Provided information:
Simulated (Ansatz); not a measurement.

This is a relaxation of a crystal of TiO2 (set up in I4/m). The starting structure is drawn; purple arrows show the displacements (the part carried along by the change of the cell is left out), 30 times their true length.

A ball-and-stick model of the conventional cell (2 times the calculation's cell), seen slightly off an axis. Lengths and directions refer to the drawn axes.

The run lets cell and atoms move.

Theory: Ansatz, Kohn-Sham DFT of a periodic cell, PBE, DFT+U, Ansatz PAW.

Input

Task item: From the records above, give again exactly the lines running from the line with "The run lets cell and atoms move." to the line with "Theory: Ansatz, Kohn-Sham", inclusive.

Your response:
The run lets cell and atoms move.

Theory: Ansatz, Kohn-Sham DFT of a periodic cell, PBE, DFT+U, Ansatz PAW.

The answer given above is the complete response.